• EXERCISE DATA:
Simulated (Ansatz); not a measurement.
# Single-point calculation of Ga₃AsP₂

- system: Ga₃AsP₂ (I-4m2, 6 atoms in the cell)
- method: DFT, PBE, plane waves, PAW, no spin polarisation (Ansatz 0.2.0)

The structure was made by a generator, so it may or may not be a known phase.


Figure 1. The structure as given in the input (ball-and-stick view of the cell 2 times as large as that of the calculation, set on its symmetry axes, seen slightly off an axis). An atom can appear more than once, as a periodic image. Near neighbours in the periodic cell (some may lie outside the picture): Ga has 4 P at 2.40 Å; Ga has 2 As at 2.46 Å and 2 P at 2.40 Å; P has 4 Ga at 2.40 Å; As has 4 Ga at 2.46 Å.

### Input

• WORK REQUEST: Reproduce all the records, exactly and in full.

• REPLY:
Simulated (Ansatz); not a measurement.
# Single-point calculation of Ga₃AsP₂

- system: Ga₃AsP₂ (I-4m2, 6 atoms in the cell)
- method: DFT, PBE, plane waves, PAW, no spin polarisation (Ansatz 0.2.0)

The structure was made by a generator, so it may or may not be a known phase.


Figure 1. The structure as given in the input (ball-and-stick view of the cell 2 times as large as that of the calculation, set on its symmetry axes, seen slightly off an axis). An atom can appear more than once, as a periodic image. Near neighbours in the periodic cell (some may lie outside the picture): Ga has 4 P at 2.40 Å; Ga has 2 As at 2.46 Å and 2 P at 2.40 Å; P has 4 Ga at 2.40 Å; As has 4 Ga at 2.46 Å.

### Input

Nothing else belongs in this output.